********************

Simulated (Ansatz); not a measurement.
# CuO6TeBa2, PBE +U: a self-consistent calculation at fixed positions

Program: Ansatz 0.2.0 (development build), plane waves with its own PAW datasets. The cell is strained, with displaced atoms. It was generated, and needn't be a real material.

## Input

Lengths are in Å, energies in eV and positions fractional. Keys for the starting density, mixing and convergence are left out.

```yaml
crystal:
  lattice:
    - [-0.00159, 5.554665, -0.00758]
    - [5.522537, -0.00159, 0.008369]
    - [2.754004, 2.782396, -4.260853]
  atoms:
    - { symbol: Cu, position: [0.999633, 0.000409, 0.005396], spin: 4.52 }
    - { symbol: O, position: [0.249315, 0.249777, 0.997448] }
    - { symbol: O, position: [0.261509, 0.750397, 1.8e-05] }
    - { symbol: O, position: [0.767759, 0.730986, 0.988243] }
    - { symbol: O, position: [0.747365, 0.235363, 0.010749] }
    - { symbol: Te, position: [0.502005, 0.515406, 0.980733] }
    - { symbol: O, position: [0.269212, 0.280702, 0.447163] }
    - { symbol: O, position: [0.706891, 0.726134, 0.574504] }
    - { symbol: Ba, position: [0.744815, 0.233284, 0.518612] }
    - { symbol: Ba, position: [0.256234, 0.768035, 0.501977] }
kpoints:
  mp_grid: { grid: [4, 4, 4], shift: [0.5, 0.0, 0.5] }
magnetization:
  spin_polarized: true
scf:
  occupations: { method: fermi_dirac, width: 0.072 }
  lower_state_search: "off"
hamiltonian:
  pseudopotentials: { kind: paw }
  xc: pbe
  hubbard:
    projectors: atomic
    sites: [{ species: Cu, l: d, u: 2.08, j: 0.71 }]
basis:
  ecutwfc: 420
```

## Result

********************

Quote only the stretch of lines that starts the data above and ends with the line containing "# CuO6TeBa2, PBE", both included.

## TASK RESULT
Simulated (Ansatz); not a measurement.
# CuO6TeBa2, PBE +U: a self-consistent calculation at fixed positions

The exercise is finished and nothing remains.